» RECORDS SUPPLIED:
● ● ● ● ●

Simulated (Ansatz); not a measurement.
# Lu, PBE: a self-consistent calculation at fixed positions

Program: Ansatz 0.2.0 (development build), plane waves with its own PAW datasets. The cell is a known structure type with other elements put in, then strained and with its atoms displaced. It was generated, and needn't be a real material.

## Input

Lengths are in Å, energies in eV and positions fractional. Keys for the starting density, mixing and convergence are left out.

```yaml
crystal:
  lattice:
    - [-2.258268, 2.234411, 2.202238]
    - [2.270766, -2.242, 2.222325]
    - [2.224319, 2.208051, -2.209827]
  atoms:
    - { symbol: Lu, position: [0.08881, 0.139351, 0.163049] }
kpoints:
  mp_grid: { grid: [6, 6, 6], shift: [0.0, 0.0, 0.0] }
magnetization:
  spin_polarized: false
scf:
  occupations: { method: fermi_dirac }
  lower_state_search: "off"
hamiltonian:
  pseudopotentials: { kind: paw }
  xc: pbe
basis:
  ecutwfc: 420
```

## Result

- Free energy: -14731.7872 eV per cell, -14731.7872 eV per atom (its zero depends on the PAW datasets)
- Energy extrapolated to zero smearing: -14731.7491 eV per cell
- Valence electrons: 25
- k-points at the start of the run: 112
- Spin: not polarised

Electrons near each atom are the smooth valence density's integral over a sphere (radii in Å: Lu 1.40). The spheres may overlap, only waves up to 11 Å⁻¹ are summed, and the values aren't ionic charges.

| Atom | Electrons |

● ● ● ● ●

» EXERCISE: In the listing above, please print only the lines from the first one to the line where "Electrons near each" appears, exactly as written, both of those lines included.

» ANSWER BOX:
Simulated (Ansatz); not a measurement.
# Lu, PBE: a self-consistent calculation at fixed positions

Program: Ansatz 0.2.0 (development build), plane waves with its own PAW datasets. The cell is a known structure type with other elements put in, then strained and with its atoms displaced. It was generated, and needn't be a real material.

## Input

Lengths are in Å, energies in eV and positions fractional. Keys for the starting density, mixing and convergence are left out.

```yaml
crystal:
  lattice:
    - [-2.258268, 2.234411, 2.202238]
    - [2.270766, -2.242, 2.222325]
    - [2.224319, 2.208051, -2.209827]
  atoms:
    - { symbol: Lu, position: [0.08881, 0.139351, 0.163049] }
kpoints:
  mp_grid: { grid: [6, 6, 6], shift: [0.0, 0.0, 0.0] }
magnetization:
  spin_polarized: false
scf:
  occupations: { method: fermi_dirac }
  lower_state_search: "off"
hamiltonian:
  pseudopotentials: { kind: paw }
  xc: pbe
basis:
  ecutwfc: 420
```

## Result

- Free energy: -14731.7872 eV per cell, -14731.7872 eV per atom (its zero depends on the PAW datasets)
- Energy extrapolated to zero smearing: -14731.7491 eV per cell
- Valence electrons: 25
- k-points at the start of the run: 112
- Spin: not polarised

Electrons near each atom are the smooth valence density's integral over a sphere (radii in Å: Lu 1.40). The spheres may overlap, only waves up to 11 Å⁻¹ are summed, and the values aren't ionic charges.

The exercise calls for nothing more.